▶ _Provided material_
========

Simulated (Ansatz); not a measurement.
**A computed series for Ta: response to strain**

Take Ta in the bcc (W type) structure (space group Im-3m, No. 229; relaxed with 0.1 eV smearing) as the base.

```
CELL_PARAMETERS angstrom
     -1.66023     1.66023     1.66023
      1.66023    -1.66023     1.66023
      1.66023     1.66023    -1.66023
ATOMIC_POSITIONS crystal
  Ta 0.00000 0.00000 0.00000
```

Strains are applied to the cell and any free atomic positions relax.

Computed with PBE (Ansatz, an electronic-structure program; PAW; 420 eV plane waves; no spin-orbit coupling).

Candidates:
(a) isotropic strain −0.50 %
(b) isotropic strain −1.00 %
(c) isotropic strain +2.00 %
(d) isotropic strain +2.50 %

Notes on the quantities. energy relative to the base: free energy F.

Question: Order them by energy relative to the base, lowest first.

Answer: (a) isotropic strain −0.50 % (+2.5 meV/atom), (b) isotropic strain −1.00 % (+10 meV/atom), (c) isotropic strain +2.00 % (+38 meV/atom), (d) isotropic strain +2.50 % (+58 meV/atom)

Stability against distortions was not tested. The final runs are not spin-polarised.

========

Look above for the line holding "Take Ta in the", then set down exactly that line and every line after it up to and including the line holding "Strains are applied", with nothing else.

Take Ta in the bcc (W type) structure (space group Im-3m, No. 229; relaxed with 0.1 eV smearing) as the base.

```
CELL_PARAMETERS angstrom
     -1.66023     1.66023     1.66023
      1.66023    -1.66023     1.66023
      1.66023     1.66023    -1.66023
ATOMIC_POSITIONS crystal
  Ta 0.00000 0.00000 0.00000
```

Strains are applied to the cell and any free atomic positions relax.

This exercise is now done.